**Supplied data**.

•••

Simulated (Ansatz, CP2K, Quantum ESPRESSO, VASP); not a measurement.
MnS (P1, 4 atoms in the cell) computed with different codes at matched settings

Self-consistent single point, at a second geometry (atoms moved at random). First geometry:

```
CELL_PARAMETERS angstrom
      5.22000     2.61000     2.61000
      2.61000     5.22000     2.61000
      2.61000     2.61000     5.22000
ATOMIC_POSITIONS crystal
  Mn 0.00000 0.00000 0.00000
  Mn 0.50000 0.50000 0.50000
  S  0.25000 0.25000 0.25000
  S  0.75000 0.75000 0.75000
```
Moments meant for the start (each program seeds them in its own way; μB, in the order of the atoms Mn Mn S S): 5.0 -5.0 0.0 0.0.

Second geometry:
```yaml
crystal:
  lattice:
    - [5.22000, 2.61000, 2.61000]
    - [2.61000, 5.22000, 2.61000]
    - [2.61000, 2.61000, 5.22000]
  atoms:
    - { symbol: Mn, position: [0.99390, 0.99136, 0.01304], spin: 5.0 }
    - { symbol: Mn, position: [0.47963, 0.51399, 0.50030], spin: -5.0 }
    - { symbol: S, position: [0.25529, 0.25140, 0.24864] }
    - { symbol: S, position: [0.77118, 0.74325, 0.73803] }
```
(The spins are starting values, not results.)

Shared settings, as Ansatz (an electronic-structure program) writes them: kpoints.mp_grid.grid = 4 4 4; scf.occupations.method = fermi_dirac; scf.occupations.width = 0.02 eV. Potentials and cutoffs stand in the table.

•••

**Exercise**.
From the line containing "MnS (P1, 4 atoms" down to the line containing "(The spins are starting values, not results.)" in the material above, reproduce every line exactly, including the two end lines.

**Response**.
MnS (P1, 4 atoms in the cell) computed with different codes at matched settings

Self-consistent single point, at a second geometry (atoms moved at random). First geometry:

```
CELL_PARAMETERS angstrom
      5.22000     2.61000     2.61000
      2.61000     5.22000     2.61000
      2.61000     2.61000     5.22000
ATOMIC_POSITIONS crystal
  Mn 0.00000 0.00000 0.00000
  Mn 0.50000 0.50000 0.50000
  S  0.25000 0.25000 0.25000
  S  0.75000 0.75000 0.75000
```
Moments meant for the start (each program seeds them in its own way; μB, in the order of the atoms Mn Mn S S): 5.0 -5.0 0.0 0.0.

Second geometry:
```yaml
crystal:
  lattice:
    - [5.22000, 2.61000, 2.61000]
    - [2.61000, 5.22000, 2.61000]
    - [2.61000, 2.61000, 5.22000]
  atoms:
    - { symbol: Mn, position: [0.99390, 0.99136, 0.01304], spin: 5.0 }
    - { symbol: Mn, position: [0.47963, 0.51399, 0.50030], spin: -5.0 }
    - { symbol: S, position: [0.25529, 0.25140, 0.24864] }
    - { symbol: S, position: [0.77118, 0.74325, 0.73803] }
```
(The spins are starting values, not results.)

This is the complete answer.